Assigned task: Return the whole listing exactly as it stands.

Stored data:
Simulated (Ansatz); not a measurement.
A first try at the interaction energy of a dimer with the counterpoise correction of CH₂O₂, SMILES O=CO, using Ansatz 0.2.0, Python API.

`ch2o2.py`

Task output:
Simulated (Ansatz); not a measurement.
A first try at the interaction energy of a dimer with the counterpoise correction of CH₂O₂, SMILES O=CO, using Ansatz 0.2.0, Python API.

`ch2o2.py`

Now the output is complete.